* **TASK ITEM**
Output only the lines of the entries that follow, starting at the one with "and 5.74 eV" and running down to the one with "face**: 5.70 eV", both included and unchanged.

══════════
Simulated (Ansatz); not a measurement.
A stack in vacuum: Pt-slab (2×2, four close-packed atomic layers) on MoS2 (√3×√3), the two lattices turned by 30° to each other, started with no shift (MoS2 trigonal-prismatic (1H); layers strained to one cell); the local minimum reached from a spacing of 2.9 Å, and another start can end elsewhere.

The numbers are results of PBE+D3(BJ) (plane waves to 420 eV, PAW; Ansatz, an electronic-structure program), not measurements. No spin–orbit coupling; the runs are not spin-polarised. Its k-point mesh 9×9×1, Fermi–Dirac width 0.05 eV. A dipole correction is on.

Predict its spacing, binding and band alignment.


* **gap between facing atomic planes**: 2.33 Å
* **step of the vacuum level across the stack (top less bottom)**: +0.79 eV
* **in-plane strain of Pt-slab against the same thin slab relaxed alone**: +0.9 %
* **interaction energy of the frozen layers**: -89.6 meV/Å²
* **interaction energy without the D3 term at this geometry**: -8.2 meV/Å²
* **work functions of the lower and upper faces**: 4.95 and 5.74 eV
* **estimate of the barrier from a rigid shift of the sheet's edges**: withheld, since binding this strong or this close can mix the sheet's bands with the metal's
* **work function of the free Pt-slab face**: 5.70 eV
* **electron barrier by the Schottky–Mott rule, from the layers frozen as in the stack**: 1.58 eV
══════════

* **TASK ANSWER**
* **work functions of the lower and upper faces**: 4.95 and 5.74 eV
* **estimate of the barrier from a rigid shift of the sheet's edges**: withheld, since binding this strong or this close can mix the sheet's bands with the metal's
* **work function of the free Pt-slab face**: 5.70 eV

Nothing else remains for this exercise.